ASSIGNMENT :: Reproduce the material that follows, please, but only from its first line to the line containing "[Logs are printed", inclusive.

DATA EXTRACTS ::
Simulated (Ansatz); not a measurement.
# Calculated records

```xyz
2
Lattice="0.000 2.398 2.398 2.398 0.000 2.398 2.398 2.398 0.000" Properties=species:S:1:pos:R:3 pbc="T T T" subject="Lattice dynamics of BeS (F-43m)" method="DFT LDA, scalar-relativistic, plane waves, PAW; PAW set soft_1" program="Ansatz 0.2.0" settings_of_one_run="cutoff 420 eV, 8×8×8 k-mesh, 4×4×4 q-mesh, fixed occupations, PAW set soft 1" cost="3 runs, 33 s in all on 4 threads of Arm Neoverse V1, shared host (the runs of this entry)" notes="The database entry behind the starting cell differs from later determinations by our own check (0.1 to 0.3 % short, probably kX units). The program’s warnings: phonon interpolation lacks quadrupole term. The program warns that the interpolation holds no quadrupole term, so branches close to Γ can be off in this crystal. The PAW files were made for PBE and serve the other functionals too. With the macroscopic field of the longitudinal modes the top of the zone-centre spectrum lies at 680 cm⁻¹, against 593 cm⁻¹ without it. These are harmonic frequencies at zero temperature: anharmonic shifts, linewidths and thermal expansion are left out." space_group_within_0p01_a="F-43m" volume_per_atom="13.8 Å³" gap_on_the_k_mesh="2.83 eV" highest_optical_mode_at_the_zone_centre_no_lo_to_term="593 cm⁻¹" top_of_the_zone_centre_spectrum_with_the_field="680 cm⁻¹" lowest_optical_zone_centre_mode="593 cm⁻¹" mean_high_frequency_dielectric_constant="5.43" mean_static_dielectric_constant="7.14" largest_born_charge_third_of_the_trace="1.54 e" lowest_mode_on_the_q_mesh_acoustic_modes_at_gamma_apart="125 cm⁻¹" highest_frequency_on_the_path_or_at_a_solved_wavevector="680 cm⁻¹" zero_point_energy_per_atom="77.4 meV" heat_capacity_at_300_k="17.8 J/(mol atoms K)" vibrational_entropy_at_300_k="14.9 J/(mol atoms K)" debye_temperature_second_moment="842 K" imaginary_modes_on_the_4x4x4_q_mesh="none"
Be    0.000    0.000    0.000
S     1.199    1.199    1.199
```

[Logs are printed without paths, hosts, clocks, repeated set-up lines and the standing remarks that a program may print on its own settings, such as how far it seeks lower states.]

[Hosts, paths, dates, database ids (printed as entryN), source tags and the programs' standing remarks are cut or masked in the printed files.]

RESPONSE AREA ::
Simulated (Ansatz); not a measurement.
# Calculated records

```xyz
2
Lattice="0.000 2.398 2.398 2.398 0.000 2.398 2.398 2.398 0.000" Properties=species:S:1:pos:R:3 pbc="T T T" subject="Lattice dynamics of BeS (F-43m)" method="DFT LDA, scalar-relativistic, plane waves, PAW; PAW set soft_1" program="Ansatz 0.2.0" settings_of_one_run="cutoff 420 eV, 8×8×8 k-mesh, 4×4×4 q-mesh, fixed occupations, PAW set soft 1" cost="3 runs, 33 s in all on 4 threads of Arm Neoverse V1, shared host (the runs of this entry)" notes="The database entry behind the starting cell differs from later determinations by our own check (0.1 to 0.3 % short, probably kX units). The program’s warnings: phonon interpolation lacks quadrupole term. The program warns that the interpolation holds no quadrupole term, so branches close to Γ can be off in this crystal. The PAW files were made for PBE and serve the other functionals too. With the macroscopic field of the longitudinal modes the top of the zone-centre spectrum lies at 680 cm⁻¹, against 593 cm⁻¹ without it. These are harmonic frequencies at zero temperature: anharmonic shifts, linewidths and thermal expansion are left out." space_group_within_0p01_a="F-43m" volume_per_atom="13.8 Å³" gap_on_the_k_mesh="2.83 eV" highest_optical_mode_at_the_zone_centre_no_lo_to_term="593 cm⁻¹" top_of_the_zone_centre_spectrum_with_the_field="680 cm⁻¹" lowest_optical_zone_centre_mode="593 cm⁻¹" mean_high_frequency_dielectric_constant="5.43" mean_static_dielectric_constant="7.14" largest_born_charge_third_of_the_trace="1.54 e" lowest_mode_on_the_q_mesh_acoustic_modes_at_gamma_apart="125 cm⁻¹" highest_frequency_on_the_path_or_at_a_solved_wavevector="680 cm⁻¹" zero_point_energy_per_atom="77.4 meV" heat_capacity_at_300_k="17.8 J/(mol atoms K)" vibrational_entropy_at_300_k="14.9 J/(mol atoms K)" debye_temperature_second_moment="842 K" imaginary_modes_on_the_4x4x4_q_mesh="none"
Be    0.000    0.000    0.000
S     1.199    1.199    1.199
```

[Logs are printed without paths, hosts, clocks, repeated set-up lines and the standing remarks that a program may print on its own settings, such as how far it seeks lower states.]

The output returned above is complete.